Work instruction ▸ Word for word, restate every entry that follows.

= Beginning of Section =

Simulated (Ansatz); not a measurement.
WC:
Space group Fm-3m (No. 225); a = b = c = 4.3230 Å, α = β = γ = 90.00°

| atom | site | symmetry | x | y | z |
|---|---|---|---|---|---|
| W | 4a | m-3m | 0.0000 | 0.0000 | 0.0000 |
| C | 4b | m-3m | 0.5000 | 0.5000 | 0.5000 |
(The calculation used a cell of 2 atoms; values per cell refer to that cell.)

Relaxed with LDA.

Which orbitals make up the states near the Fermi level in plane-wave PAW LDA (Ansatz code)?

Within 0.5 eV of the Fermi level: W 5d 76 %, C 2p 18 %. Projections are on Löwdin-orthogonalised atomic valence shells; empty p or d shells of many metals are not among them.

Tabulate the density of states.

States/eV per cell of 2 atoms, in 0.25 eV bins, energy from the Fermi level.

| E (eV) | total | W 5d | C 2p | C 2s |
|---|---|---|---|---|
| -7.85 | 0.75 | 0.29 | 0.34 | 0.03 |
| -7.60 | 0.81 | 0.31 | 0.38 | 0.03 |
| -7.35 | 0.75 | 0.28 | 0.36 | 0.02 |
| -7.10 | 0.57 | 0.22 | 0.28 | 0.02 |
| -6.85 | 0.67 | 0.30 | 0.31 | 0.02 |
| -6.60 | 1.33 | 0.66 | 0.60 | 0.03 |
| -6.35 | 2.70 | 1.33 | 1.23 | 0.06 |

= End of Section =

Expected answer ▸
Simulated (Ansatz); not a measurement.
WC:
Space group Fm-3m (No. 225); a = b = c = 4.3230 Å, α = β = γ = 90.00°

| atom | site | symmetry | x | y | z |
|---|---|---|---|---|---|
| W | 4a | m-3m | 0.0000 | 0.0000 | 0.0000 |
| C | 4b | m-3m | 0.5000 | 0.5000 | 0.5000 |
(The calculation used a cell of 2 atoms; values per cell refer to that cell.)

Relaxed with LDA.

Which orbitals make up the states near the Fermi level in plane-wave PAW LDA (Ansatz code)?

Within 0.5 eV of the Fermi level: W 5d 76 %, C 2p 18 %. Projections are on Löwdin-orthogonalised atomic valence shells; empty p or d shells of many metals are not among them.

Tabulate the density of states.

States/eV per cell of 2 atoms, in 0.25 eV bins, energy from the Fermi level.

| E (eV) | total | W 5d | C 2p | C 2s |
|---|---|---|---|---|
| -7.85 | 0.75 | 0.29 | 0.34 | 0.03 |
| -7.60 | 0.81 | 0.31 | 0.38 | 0.03 |
| -7.35 | 0.75 | 0.28 | 0.36 | 0.02 |
| -7.10 | 0.57 | 0.22 | 0.28 | 0.02 |
| -6.85 | 0.67 | 0.30 | 0.31 | 0.02 |
| -6.60 | 1.33 | 0.66 | 0.60 | 0.03 |
| -6.35 | 2.70 | 1.33 | 1.23 | 0.06 |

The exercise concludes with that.